(Work task)
Nothing but the lines from the one with "Aim: find out" down to the one with "Elk 11.2.3 (patched" should be returned, exactly and with both ends included, from the material below.

(Records supplied)
□ □ □ □
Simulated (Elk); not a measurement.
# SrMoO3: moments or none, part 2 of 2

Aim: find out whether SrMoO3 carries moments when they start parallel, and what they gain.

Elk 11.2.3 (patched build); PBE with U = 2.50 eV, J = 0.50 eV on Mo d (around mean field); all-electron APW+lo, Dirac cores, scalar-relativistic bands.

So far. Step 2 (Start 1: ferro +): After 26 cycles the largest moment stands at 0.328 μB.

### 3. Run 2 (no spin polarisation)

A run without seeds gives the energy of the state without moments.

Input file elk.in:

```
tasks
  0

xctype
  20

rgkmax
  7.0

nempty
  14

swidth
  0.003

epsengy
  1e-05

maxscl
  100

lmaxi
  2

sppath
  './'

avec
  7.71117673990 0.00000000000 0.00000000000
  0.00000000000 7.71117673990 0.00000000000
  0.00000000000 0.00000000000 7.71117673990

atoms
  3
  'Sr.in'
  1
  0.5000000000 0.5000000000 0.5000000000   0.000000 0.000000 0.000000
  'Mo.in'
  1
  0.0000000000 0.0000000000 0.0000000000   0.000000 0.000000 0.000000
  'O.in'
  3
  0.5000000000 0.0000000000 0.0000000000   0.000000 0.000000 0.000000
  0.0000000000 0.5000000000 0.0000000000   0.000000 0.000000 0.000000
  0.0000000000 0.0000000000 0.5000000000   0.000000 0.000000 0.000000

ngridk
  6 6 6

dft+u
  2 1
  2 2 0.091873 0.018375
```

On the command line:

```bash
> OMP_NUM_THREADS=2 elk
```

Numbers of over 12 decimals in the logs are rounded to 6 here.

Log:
□ □ □ □

(Answer box)
Aim: find out whether SrMoO3 carries moments when they start parallel, and what they gain.

Elk 11.2.3 (patched build); PBE with U = 2.50 eV, J = 0.50 eV on Mo d (around mean field); all-electron APW+lo, Dirac cores, scalar-relativistic bands.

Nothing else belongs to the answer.